GIVEN ENTRIES.
####################
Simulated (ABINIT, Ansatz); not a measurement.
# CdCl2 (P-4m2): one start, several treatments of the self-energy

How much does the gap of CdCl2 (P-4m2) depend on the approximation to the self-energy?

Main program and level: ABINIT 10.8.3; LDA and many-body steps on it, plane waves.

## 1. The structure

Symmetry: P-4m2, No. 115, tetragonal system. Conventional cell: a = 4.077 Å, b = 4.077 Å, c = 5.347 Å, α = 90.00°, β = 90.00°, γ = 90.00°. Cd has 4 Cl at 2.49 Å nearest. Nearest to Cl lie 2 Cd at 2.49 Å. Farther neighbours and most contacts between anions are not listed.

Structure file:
####################

EXERCISE.
Print each record again. Nothing may be left out.

TASK RESPONSE.
Simulated (ABINIT, Ansatz); not a measurement.
# CdCl2 (P-4m2): one start, several treatments of the self-energy

How much does the gap of CdCl2 (P-4m2) depend on the approximation to the self-energy?

Main program and level: ABINIT 10.8.3; LDA and many-body steps on it, plane waves.

## 1. The structure

Symmetry: P-4m2, No. 115, tetragonal system. Conventional cell: a = 4.077 Å, b = 4.077 Å, c = 5.347 Å, α = 90.00°, β = 90.00°, γ = 90.00°. Cd has 4 Cl at 2.49 Å nearest. Nearest to Cl lie 2 Cd at 2.49 Å. Farther neighbours and most contacts between anions are not listed.

Structure file:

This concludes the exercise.